WORK ORDER
A faithful copy of all the data below, please; leave no line out.

_ _ _ _ _ _ _
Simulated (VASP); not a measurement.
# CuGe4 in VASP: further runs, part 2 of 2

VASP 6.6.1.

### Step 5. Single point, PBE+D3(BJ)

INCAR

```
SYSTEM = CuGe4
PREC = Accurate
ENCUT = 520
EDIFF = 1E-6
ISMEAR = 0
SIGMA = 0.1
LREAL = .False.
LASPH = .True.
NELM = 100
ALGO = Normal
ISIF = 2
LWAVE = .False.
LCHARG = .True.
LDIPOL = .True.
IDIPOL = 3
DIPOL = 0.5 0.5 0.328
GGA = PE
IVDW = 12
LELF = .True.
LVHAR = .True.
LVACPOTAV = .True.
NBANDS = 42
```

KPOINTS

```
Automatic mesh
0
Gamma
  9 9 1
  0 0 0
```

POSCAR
_ _ _ _ _ _ _

EXERCISE ANSWER
Simulated (VASP); not a measurement.
# CuGe4 in VASP: further runs, part 2 of 2

VASP 6.6.1.

### Step 5. Single point, PBE+D3(BJ)

INCAR

```
SYSTEM = CuGe4
PREC = Accurate
ENCUT = 520
EDIFF = 1E-6
ISMEAR = 0
SIGMA = 0.1
LREAL = .False.
LASPH = .True.
NELM = 100
ALGO = Normal
ISIF = 2
LWAVE = .False.
LCHARG = .True.
LDIPOL = .True.
IDIPOL = 3
DIPOL = 0.5 0.5 0.328
GGA = PE
IVDW = 12
LELF = .True.
LVHAR = .True.
LVACPOTAV = .True.
NBANDS = 42
```

KPOINTS

```
Automatic mesh
0
Gamma
  9 9 1
  0 0 0
```

POSCAR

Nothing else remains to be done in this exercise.